→ Exercise
Word for word, reproduce every line of the data.

→ Study material
====

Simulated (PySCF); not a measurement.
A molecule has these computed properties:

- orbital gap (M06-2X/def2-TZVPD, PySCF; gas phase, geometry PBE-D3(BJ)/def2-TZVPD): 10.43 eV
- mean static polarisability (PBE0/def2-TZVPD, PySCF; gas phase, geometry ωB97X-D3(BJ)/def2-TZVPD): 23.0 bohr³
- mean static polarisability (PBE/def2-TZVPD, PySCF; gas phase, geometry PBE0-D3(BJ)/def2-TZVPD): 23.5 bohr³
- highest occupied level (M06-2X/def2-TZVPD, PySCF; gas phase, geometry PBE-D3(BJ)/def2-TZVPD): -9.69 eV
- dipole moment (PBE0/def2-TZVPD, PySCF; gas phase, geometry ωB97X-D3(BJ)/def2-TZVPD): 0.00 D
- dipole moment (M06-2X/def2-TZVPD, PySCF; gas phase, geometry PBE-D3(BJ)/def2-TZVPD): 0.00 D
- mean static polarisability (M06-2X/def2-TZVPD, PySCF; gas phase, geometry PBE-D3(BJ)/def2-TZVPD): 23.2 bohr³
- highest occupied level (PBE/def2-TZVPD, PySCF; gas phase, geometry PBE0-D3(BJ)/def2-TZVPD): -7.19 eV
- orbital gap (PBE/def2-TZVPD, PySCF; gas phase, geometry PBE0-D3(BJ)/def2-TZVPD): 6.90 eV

====

→ Response
Simulated (PySCF); not a measurement.
A molecule has these computed properties:

- orbital gap (M06-2X/def2-TZVPD, PySCF; gas phase, geometry PBE-D3(BJ)/def2-TZVPD): 10.43 eV
- mean static polarisability (PBE0/def2-TZVPD, PySCF; gas phase, geometry ωB97X-D3(BJ)/def2-TZVPD): 23.0 bohr³
- mean static polarisability (PBE/def2-TZVPD, PySCF; gas phase, geometry PBE0-D3(BJ)/def2-TZVPD): 23.5 bohr³
- highest occupied level (M06-2X/def2-TZVPD, PySCF; gas phase, geometry PBE-D3(BJ)/def2-TZVPD): -9.69 eV
- dipole moment (PBE0/def2-TZVPD, PySCF; gas phase, geometry ωB97X-D3(BJ)/def2-TZVPD): 0.00 D
- dipole moment (M06-2X/def2-TZVPD, PySCF; gas phase, geometry PBE-D3(BJ)/def2-TZVPD): 0.00 D
- mean static polarisability (M06-2X/def2-TZVPD, PySCF; gas phase, geometry PBE-D3(BJ)/def2-TZVPD): 23.2 bohr³
- highest occupied level (PBE/def2-TZVPD, PySCF; gas phase, geometry PBE0-D3(BJ)/def2-TZVPD): -7.19 eV
- orbital gap (PBE/def2-TZVPD, PySCF; gas phase, geometry PBE0-D3(BJ)/def2-TZVPD): 6.90 eV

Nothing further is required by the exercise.